## [Activity]
All of the data below is to be printed again exactly.

====

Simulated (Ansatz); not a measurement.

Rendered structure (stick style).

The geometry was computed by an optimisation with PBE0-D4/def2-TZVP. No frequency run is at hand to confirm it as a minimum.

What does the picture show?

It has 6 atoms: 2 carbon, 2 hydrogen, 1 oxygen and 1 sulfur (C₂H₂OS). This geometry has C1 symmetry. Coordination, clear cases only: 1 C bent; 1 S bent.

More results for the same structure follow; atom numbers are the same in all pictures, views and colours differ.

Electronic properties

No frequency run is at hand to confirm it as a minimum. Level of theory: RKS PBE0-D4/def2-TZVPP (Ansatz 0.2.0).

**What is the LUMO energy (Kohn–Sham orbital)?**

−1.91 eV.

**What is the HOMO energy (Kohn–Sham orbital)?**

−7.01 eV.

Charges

====

## [Your response]
Simulated (Ansatz); not a measurement.

Rendered structure (stick style).

The geometry was computed by an optimisation with PBE0-D4/def2-TZVP. No frequency run is at hand to confirm it as a minimum.

What does the picture show?

It has 6 atoms: 2 carbon, 2 hydrogen, 1 oxygen and 1 sulfur (C₂H₂OS). This geometry has C1 symmetry. Coordination, clear cases only: 1 C bent; 1 S bent.

More results for the same structure follow; atom numbers are the same in all pictures, views and colours differ.

Electronic properties

No frequency run is at hand to confirm it as a minimum. Level of theory: RKS PBE0-D4/def2-TZVPP (Ansatz 0.2.0).

**What is the LUMO energy (Kohn–Sham orbital)?**

−1.91 eV.

**What is the HOMO energy (Kohn–Sham orbital)?**

−7.01 eV.

Charges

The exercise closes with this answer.